+ + +
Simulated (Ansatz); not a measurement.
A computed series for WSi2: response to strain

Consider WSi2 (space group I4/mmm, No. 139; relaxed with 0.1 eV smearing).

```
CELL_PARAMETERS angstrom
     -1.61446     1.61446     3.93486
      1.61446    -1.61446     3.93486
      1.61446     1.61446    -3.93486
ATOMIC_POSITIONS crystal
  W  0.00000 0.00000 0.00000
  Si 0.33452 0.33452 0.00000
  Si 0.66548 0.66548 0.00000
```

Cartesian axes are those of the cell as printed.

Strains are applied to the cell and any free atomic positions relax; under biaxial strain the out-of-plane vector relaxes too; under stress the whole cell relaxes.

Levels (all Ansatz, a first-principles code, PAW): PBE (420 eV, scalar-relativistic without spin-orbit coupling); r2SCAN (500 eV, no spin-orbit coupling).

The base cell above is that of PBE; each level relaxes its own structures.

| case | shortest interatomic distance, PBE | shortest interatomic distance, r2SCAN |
+ + +

The records above are to be duplicated word for word.

Simulated (Ansatz); not a measurement.
A computed series for WSi2: response to strain

Consider WSi2 (space group I4/mmm, No. 139; relaxed with 0.1 eV smearing).

```
CELL_PARAMETERS angstrom
     -1.61446     1.61446     3.93486
      1.61446    -1.61446     3.93486
      1.61446     1.61446    -3.93486
ATOMIC_POSITIONS crystal
  W  0.00000 0.00000 0.00000
  Si 0.33452 0.33452 0.00000
  Si 0.66548 0.66548 0.00000
```

Cartesian axes are those of the cell as printed.

Strains are applied to the cell and any free atomic positions relax; under biaxial strain the out-of-plane vector relaxes too; under stress the whole cell relaxes.

Levels (all Ansatz, a first-principles code, PAW): PBE (420 eV, scalar-relativistic without spin-orbit coupling); r2SCAN (500 eV, no spin-orbit coupling).

The base cell above is that of PBE; each level relaxes its own structures.

| case | shortest interatomic distance, PBE | shortest interatomic distance, r2SCAN |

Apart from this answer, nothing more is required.